**WORK ORDER**
Among the lines of data below, reproduce only those from the one with "# AlN (P6_3/mmc)" through the one with "### Step 1. The cell of the first run", exactly as they stand, both ends included.

[Start of Attachment]

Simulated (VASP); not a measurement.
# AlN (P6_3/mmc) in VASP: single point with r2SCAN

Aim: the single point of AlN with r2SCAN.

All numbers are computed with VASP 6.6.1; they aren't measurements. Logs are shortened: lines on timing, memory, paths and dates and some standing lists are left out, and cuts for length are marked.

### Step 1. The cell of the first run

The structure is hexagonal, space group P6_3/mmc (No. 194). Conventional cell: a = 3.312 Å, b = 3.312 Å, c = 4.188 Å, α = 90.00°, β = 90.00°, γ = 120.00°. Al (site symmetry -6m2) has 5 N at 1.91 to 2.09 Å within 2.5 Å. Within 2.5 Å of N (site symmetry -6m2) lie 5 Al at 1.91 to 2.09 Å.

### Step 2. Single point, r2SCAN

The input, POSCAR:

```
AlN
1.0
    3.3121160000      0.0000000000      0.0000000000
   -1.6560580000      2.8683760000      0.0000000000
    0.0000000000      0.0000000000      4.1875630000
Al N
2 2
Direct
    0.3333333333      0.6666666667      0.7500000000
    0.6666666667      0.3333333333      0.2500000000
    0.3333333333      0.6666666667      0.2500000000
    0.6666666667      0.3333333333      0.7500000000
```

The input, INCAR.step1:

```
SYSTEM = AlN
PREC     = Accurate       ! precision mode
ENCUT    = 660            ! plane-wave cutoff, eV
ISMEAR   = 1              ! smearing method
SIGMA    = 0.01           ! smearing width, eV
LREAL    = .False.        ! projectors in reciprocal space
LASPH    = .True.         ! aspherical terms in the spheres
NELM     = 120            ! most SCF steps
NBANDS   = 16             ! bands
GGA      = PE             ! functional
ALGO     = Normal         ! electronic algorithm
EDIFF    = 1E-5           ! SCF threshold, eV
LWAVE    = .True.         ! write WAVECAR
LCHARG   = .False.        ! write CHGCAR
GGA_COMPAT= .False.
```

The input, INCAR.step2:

[End of Attachment]

**RESPONSE BOX**
# AlN (P6_3/mmc) in VASP: single point with r2SCAN

Aim: the single point of AlN with r2SCAN.

All numbers are computed with VASP 6.6.1; they aren't measurements. Logs are shortened: lines on timing, memory, paths and dates and some standing lists are left out, and cuts for length are marked.

### Step 1. The cell of the first run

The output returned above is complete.